■ **Work task**: Without changing a single word, output each entry.

■ **Listed records**:
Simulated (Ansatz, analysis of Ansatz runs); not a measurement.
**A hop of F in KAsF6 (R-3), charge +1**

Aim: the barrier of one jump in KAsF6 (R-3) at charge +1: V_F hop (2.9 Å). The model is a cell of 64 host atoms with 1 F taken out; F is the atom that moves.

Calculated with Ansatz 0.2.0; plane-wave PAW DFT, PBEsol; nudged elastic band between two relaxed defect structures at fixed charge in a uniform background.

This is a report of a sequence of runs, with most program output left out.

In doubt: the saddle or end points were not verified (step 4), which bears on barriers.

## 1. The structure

■ **Written response**:
Simulated (Ansatz, analysis of Ansatz runs); not a measurement.
**A hop of F in KAsF6 (R-3), charge +1**

Aim: the barrier of one jump in KAsF6 (R-3) at charge +1: V_F hop (2.9 Å). The model is a cell of 64 host atoms with 1 F taken out; F is the atom that moves.

Calculated with Ansatz 0.2.0; plane-wave PAW DFT, PBEsol; nudged elastic band between two relaxed defect structures at fixed charge in a uniform background.

This is a report of a sequence of runs, with most program output left out.

In doubt: the saddle or end points were not verified (step 4), which bears on barriers.

## 1. The structure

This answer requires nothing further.